=== Section Start ===

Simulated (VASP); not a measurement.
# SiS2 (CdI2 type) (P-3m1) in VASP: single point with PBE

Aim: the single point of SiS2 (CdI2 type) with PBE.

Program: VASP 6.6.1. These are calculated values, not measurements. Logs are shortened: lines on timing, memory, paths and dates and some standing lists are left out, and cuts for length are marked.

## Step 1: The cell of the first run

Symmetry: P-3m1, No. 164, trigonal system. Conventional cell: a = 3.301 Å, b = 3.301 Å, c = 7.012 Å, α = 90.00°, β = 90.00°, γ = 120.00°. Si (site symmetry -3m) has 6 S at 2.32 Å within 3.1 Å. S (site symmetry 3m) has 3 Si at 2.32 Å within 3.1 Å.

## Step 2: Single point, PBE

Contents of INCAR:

=== Section End ===

BRIEF ::
Transcribe all of the material without omitting a line.

YOUR RESPONSE ::
Simulated (VASP); not a measurement.
# SiS2 (CdI2 type) (P-3m1) in VASP: single point with PBE

Aim: the single point of SiS2 (CdI2 type) with PBE.

Program: VASP 6.6.1. These are calculated values, not measurements. Logs are shortened: lines on timing, memory, paths and dates and some standing lists are left out, and cuts for length are marked.

## Step 1: The cell of the first run

Symmetry: P-3m1, No. 164, trigonal system. Conventional cell: a = 3.301 Å, b = 3.301 Å, c = 7.012 Å, α = 90.00°, β = 90.00°, γ = 120.00°. Si (site symmetry -3m) has 6 S at 2.32 Å within 3.1 Å. S (site symmetry 3m) has 3 Si at 2.32 Å within 3.1 Å.

## Step 2: Single point, PBE

Contents of INCAR:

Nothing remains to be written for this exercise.